=== SUPPLIED DATA ===
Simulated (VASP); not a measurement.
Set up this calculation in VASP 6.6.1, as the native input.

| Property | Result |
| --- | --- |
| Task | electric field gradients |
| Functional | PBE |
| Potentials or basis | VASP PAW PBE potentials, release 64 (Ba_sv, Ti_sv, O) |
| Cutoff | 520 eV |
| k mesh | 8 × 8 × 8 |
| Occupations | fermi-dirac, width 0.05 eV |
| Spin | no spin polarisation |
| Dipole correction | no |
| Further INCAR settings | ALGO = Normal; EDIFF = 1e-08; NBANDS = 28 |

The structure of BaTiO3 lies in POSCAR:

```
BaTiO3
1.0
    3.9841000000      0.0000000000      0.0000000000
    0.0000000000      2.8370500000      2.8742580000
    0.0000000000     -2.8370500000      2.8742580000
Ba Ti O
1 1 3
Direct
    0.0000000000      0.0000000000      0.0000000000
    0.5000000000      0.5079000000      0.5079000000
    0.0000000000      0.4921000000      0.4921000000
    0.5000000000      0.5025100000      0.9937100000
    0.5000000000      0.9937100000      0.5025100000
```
===

ACTIVITY →
Write out the listing's lines exactly, from its first line through the line that contains "Cutoff | 520 eV |", and stop there.

TASK RESULT →
Simulated (VASP); not a measurement.
Set up this calculation in VASP 6.6.1, as the native input.

| Property | Result |
| --- | --- |
| Task | electric field gradients |
| Functional | PBE |
| Potentials or basis | VASP PAW PBE potentials, release 64 (Ba_sv, Ti_sv, O) |
| Cutoff | 520 eV |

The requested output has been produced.